(Data to examine)

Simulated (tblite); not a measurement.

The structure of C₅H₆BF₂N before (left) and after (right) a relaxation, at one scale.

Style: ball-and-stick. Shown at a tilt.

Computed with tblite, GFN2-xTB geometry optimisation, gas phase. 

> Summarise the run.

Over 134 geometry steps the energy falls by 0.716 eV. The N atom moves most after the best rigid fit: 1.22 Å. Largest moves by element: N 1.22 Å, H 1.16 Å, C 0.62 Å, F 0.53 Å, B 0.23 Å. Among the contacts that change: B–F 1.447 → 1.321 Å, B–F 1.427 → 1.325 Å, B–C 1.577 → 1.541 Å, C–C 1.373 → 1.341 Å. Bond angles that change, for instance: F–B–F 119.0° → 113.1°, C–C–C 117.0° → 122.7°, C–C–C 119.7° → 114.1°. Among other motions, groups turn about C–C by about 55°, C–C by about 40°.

(End Data to examine)

• **Exercise**
Output must consist only of the listing's lines from the first through the line with "Summarise the run.", reproduced word for word.

• **Task solution**
Simulated (tblite); not a measurement.

The structure of C₅H₆BF₂N before (left) and after (right) a relaxation, at one scale.

Style: ball-and-stick. Shown at a tilt.

Computed with tblite, GFN2-xTB geometry optimisation, gas phase. 

> Summarise the run.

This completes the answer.